> RECORDS SHOWN
-----

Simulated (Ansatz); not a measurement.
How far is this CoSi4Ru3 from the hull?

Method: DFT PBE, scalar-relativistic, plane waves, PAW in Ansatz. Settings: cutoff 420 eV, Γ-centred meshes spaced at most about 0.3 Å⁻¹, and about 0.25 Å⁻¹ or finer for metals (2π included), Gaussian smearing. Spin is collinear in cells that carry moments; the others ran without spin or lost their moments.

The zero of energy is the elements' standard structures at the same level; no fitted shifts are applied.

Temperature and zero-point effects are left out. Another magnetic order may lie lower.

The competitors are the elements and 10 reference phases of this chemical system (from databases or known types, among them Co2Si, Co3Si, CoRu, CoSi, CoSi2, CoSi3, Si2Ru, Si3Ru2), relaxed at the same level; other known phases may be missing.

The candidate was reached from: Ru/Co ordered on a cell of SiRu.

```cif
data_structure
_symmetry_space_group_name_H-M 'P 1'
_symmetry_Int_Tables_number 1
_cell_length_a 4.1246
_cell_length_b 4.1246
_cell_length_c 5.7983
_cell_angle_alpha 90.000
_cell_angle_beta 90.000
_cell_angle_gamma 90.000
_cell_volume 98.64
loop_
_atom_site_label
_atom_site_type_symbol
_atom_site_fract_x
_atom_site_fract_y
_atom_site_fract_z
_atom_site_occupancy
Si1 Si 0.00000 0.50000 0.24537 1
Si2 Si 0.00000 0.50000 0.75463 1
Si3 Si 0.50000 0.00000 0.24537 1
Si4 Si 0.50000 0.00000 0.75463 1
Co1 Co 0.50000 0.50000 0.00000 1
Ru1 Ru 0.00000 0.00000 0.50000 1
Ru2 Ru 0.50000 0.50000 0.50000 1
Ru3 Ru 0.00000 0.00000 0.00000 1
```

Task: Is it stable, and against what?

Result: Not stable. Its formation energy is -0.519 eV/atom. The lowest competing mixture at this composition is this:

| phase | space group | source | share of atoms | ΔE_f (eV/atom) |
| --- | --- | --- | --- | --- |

-----

Please copy, exactly and with nothing else, the lines above beginning at the line that has "How far is this CoSi4Ru3 from the hull?" and ending with the line that has "The competitors are".

How far is this CoSi4Ru3 from the hull?

Method: DFT PBE, scalar-relativistic, plane waves, PAW in Ansatz. Settings: cutoff 420 eV, Γ-centred meshes spaced at most about 0.3 Å⁻¹, and about 0.25 Å⁻¹ or finer for metals (2π included), Gaussian smearing. Spin is collinear in cells that carry moments; the others ran without spin or lost their moments.

The zero of energy is the elements' standard structures at the same level; no fitted shifts are applied.

Temperature and zero-point effects are left out. Another magnetic order may lie lower.

The competitors are the elements and 10 reference phases of this chemical system (from databases or known types, among them Co2Si, Co3Si, CoRu, CoSi, CoSi2, CoSi3, Si2Ru, Si3Ru2), relaxed at the same level; other known phases may be missing.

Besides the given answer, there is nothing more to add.